#### Record extracts:
────────
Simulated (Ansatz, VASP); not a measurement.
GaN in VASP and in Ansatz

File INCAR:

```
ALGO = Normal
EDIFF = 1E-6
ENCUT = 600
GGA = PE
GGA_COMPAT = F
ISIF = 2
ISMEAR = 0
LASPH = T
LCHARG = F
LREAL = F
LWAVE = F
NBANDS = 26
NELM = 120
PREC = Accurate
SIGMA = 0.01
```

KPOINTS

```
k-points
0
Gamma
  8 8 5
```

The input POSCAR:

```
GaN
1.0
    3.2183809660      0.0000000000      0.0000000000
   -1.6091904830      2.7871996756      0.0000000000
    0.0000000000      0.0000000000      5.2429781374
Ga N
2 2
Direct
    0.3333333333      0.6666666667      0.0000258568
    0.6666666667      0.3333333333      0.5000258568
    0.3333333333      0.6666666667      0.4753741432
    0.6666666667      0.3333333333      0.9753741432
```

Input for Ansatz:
────────

#### Action item:
Each record above is to be printed again exactly as written.

#### Problem solution:
Simulated (Ansatz, VASP); not a measurement.
GaN in VASP and in Ansatz

File INCAR:

```
ALGO = Normal
EDIFF = 1E-6
ENCUT = 600
GGA = PE
GGA_COMPAT = F
ISIF = 2
ISMEAR = 0
LASPH = T
LCHARG = F
LREAL = F
LWAVE = F
NBANDS = 26
NELM = 120
PREC = Accurate
SIGMA = 0.01
```

KPOINTS

```
k-points
0
Gamma
  8 8 5
```

The input POSCAR:

```
GaN
1.0
    3.2183809660      0.0000000000      0.0000000000
   -1.6091904830      2.7871996756      0.0000000000
    0.0000000000      0.0000000000      5.2429781374
Ga N
2 2
Direct
    0.3333333333      0.6666666667      0.0000258568
    0.6666666667      0.3333333333      0.5000258568
    0.3333333333      0.6666666667      0.4753741432
    0.6666666667      0.3333333333      0.9753741432
```

Input for Ansatz:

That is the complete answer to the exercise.